Requirement:
Below are several records. Retype exactly those lines running from the one with "and how wide?" through the one with "the valence band?", end lines included, and no others.

++++ Supplied data ++++

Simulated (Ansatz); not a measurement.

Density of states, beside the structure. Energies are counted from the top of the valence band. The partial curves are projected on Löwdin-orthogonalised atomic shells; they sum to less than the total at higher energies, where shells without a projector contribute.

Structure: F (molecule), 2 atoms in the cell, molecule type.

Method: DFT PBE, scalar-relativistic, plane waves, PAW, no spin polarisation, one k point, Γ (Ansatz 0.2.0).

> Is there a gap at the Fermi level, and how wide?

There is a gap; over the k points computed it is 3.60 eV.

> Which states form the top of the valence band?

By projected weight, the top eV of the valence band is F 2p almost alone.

++++

Answer box:
> Is there a gap at the Fermi level, and how wide?

There is a gap; over the k points computed it is 3.60 eV.

> Which states form the top of the valence band?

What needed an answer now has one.